### [Work item]
Set down all of the data exactly as it appears.

### [Data provided]
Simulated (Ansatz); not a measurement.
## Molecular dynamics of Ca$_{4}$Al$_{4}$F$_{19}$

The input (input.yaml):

### [Exercise output]
Simulated (Ansatz); not a measurement.
## Molecular dynamics of Ca$_{4}$Al$_{4}$F$_{19}$

The input (input.yaml):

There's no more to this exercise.